Required action: The line that contains "Q: The settings" marks the end: retype the data below exactly from its first line through that line.

--- Data for review Enclosed Below ---
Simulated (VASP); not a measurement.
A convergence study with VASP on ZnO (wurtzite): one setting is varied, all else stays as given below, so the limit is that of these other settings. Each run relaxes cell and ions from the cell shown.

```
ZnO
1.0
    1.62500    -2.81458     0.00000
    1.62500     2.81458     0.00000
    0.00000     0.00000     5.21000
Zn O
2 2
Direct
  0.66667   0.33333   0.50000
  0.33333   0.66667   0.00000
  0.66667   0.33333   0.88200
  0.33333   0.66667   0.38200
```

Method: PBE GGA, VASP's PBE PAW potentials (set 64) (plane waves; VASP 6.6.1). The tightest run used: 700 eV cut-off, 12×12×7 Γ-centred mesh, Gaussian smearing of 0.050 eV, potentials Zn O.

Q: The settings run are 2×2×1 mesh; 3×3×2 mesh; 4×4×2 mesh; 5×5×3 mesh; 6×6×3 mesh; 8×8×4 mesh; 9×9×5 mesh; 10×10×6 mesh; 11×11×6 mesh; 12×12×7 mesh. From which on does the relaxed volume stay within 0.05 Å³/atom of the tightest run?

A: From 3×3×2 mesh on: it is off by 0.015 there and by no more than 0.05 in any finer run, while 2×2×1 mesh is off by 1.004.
--- End of Enclosed Data for review ---

Task result:
Simulated (VASP); not a measurement.
A convergence study with VASP on ZnO (wurtzite): one setting is varied, all else stays as given below, so the limit is that of these other settings. Each run relaxes cell and ions from the cell shown.

```
ZnO
1.0
    1.62500    -2.81458     0.00000
    1.62500     2.81458     0.00000
    0.00000     0.00000     5.21000
Zn O
2 2
Direct
  0.66667   0.33333   0.50000
  0.33333   0.66667   0.00000
  0.66667   0.33333   0.88200
  0.33333   0.66667   0.38200
```

Method: PBE GGA, VASP's PBE PAW potentials (set 64) (plane waves; VASP 6.6.1). The tightest run used: 700 eV cut-off, 12×12×7 Γ-centred mesh, Gaussian smearing of 0.050 eV, potentials Zn O.

Q: The settings run are 2×2×1 mesh; 3×3×2 mesh; 4×4×2 mesh; 5×5×3 mesh; 6×6×3 mesh; 8×8×4 mesh; 9×9×5 mesh; 10×10×6 mesh; 11×11×6 mesh; 12×12×7 mesh. From which on does the relaxed volume stay within 0.05 Å³/atom of the tightest run?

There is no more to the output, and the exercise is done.